▸ WORK REQUEST
Print every line below without adding or leaving out a single word.

☆ ☆ ☆ ☆ ☆ ☆ ☆

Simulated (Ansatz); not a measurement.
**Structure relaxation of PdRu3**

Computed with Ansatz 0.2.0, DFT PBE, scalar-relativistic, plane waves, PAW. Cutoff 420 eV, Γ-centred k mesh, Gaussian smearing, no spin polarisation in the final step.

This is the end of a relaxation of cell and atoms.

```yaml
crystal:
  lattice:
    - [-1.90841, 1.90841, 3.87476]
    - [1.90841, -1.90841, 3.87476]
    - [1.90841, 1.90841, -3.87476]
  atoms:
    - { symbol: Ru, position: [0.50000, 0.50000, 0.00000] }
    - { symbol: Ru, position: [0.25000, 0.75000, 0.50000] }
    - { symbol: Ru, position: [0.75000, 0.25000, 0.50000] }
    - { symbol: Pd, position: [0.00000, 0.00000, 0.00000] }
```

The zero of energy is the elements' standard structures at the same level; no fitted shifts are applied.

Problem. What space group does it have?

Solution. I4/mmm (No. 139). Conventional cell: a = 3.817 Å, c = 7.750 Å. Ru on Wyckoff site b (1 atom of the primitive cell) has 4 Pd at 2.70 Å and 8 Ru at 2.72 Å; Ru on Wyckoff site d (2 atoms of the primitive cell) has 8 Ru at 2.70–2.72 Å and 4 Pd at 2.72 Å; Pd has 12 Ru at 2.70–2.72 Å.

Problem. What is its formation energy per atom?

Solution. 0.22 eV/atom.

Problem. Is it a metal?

☆ ☆ ☆ ☆ ☆ ☆ ☆

▸ REPLY
Simulated (Ansatz); not a measurement.
**Structure relaxation of PdRu3**

Computed with Ansatz 0.2.0, DFT PBE, scalar-relativistic, plane waves, PAW. Cutoff 420 eV, Γ-centred k mesh, Gaussian smearing, no spin polarisation in the final step.

This is the end of a relaxation of cell and atoms.

```yaml
crystal:
  lattice:
    - [-1.90841, 1.90841, 3.87476]
    - [1.90841, -1.90841, 3.87476]
    - [1.90841, 1.90841, -3.87476]
  atoms:
    - { symbol: Ru, position: [0.50000, 0.50000, 0.00000] }
    - { symbol: Ru, position: [0.25000, 0.75000, 0.50000] }
    - { symbol: Ru, position: [0.75000, 0.25000, 0.50000] }
    - { symbol: Pd, position: [0.00000, 0.00000, 0.00000] }
```

The zero of energy is the elements' standard structures at the same level; no fitted shifts are applied.

Problem. What space group does it have?

Solution. I4/mmm (No. 139). Conventional cell: a = 3.817 Å, c = 7.750 Å. Ru on Wyckoff site b (1 atom of the primitive cell) has 4 Pd at 2.70 Å and 8 Ru at 2.72 Å; Ru on Wyckoff site d (2 atoms of the primitive cell) has 8 Ru at 2.70–2.72 Å and 4 Pd at 2.72 Å; Pd has 12 Ru at 2.70–2.72 Å.

Problem. What is its formation energy per atom?

Solution. 0.22 eV/atom.

Problem. Is it a metal?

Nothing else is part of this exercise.